The line containing "V₀, B₀ and B′?" marks the end: output every line of the data up to it, and that line too, exactly as written.

===== Listed records =====

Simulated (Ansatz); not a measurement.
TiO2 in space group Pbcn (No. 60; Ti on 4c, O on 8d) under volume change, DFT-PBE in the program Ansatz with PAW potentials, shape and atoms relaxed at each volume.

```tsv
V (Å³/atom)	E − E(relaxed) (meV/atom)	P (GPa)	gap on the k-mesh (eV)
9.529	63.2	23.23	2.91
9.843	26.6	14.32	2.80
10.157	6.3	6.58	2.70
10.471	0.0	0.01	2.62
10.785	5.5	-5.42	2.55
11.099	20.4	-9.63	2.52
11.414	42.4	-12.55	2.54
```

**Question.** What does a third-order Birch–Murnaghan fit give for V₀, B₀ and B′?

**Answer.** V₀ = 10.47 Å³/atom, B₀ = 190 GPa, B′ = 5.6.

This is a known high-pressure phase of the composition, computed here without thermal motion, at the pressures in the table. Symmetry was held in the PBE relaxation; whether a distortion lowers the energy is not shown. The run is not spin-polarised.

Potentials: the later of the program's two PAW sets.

=====

### [Exercise output]
Simulated (Ansatz); not a measurement.
TiO2 in space group Pbcn (No. 60; Ti on 4c, O on 8d) under volume change, DFT-PBE in the program Ansatz with PAW potentials, shape and atoms relaxed at each volume.

```tsv
V (Å³/atom)	E − E(relaxed) (meV/atom)	P (GPa)	gap on the k-mesh (eV)
9.529	63.2	23.23	2.91
9.843	26.6	14.32	2.80
10.157	6.3	6.58	2.70
10.471	0.0	0.01	2.62
10.785	5.5	-5.42	2.55
11.099	20.4	-9.63	2.52
11.414	42.4	-12.55	2.54
```

**Question.** What does a third-order Birch–Murnaghan fit give for V₀, B₀ and B′?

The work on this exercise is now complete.